Work order
Copy out, exactly, the first line of the entries below and every line after it through the one containing "With the program's".

Data under study
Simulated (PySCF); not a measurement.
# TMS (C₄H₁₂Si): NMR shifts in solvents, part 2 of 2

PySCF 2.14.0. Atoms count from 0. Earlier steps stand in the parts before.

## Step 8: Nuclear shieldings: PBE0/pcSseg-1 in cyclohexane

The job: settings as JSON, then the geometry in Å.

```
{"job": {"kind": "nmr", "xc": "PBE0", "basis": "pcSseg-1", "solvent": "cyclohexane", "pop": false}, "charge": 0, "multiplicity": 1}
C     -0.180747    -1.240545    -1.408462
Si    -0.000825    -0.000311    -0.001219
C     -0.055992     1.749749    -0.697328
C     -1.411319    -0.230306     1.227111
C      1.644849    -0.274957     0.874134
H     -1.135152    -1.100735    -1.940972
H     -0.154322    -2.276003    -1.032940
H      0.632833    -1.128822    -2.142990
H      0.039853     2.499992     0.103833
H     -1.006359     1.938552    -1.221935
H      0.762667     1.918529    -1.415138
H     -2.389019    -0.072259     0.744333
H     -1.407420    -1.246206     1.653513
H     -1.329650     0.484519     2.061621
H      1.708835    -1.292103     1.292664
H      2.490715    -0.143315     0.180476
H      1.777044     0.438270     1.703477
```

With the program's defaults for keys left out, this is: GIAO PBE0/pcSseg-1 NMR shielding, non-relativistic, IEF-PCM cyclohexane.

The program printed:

Result
Simulated (PySCF); not a measurement.
# TMS (C₄H₁₂Si): NMR shifts in solvents, part 2 of 2

PySCF 2.14.0. Atoms count from 0. Earlier steps stand in the parts before.

## Step 8: Nuclear shieldings: PBE0/pcSseg-1 in cyclohexane

The job: settings as JSON, then the geometry in Å.

```
{"job": {"kind": "nmr", "xc": "PBE0", "basis": "pcSseg-1", "solvent": "cyclohexane", "pop": false}, "charge": 0, "multiplicity": 1}
C     -0.180747    -1.240545    -1.408462
Si    -0.000825    -0.000311    -0.001219
C     -0.055992     1.749749    -0.697328
C     -1.411319    -0.230306     1.227111
C      1.644849    -0.274957     0.874134
H     -1.135152    -1.100735    -1.940972
H     -0.154322    -2.276003    -1.032940
H      0.632833    -1.128822    -2.142990
H      0.039853     2.499992     0.103833
H     -1.006359     1.938552    -1.221935
H      0.762667     1.918529    -1.415138
H     -2.389019    -0.072259     0.744333
H     -1.407420    -1.246206     1.653513
H     -1.329650     0.484519     2.061621
H      1.708835    -1.292103     1.292664
H      2.490715    -0.143315     0.180476
H      1.777044     0.438270     1.703477
```

With the program's defaults for keys left out, this is: GIAO PBE0/pcSseg-1 NMR shielding, non-relativistic, IEF-PCM cyclohexane.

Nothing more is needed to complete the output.